Data extract
::::

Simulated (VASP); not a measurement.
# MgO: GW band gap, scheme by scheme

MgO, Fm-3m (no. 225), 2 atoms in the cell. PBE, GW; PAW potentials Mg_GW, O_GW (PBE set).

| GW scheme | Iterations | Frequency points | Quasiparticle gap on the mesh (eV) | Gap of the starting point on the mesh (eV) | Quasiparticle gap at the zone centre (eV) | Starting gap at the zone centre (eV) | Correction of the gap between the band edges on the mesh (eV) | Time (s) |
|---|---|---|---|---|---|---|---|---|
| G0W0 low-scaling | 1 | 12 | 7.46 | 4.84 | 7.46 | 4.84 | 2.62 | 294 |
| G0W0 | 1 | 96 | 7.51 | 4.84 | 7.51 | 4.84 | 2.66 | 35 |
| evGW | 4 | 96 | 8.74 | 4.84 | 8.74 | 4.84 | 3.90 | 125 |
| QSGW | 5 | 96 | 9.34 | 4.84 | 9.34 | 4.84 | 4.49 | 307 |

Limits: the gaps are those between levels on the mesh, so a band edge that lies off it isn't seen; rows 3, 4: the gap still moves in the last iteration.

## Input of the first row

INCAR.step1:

::::

Produce a word-for-word copy of all the entries above.

Simulated (VASP); not a measurement.
# MgO: GW band gap, scheme by scheme

MgO, Fm-3m (no. 225), 2 atoms in the cell. PBE, GW; PAW potentials Mg_GW, O_GW (PBE set).

| GW scheme | Iterations | Frequency points | Quasiparticle gap on the mesh (eV) | Gap of the starting point on the mesh (eV) | Quasiparticle gap at the zone centre (eV) | Starting gap at the zone centre (eV) | Correction of the gap between the band edges on the mesh (eV) | Time (s) |
|---|---|---|---|---|---|---|---|---|
| G0W0 low-scaling | 1 | 12 | 7.46 | 4.84 | 7.46 | 4.84 | 2.62 | 294 |
| G0W0 | 1 | 96 | 7.51 | 4.84 | 7.51 | 4.84 | 2.66 | 35 |
| evGW | 4 | 96 | 8.74 | 4.84 | 8.74 | 4.84 | 3.90 | 125 |
| QSGW | 5 | 96 | 9.34 | 4.84 | 9.34 | 4.84 | 4.49 | 307 |

Limits: the gaps are those between levels on the mesh, so a band edge that lies off it isn't seen; rows 3, 4: the gap still moves in the last iteration.

## Input of the first row

INCAR.step1:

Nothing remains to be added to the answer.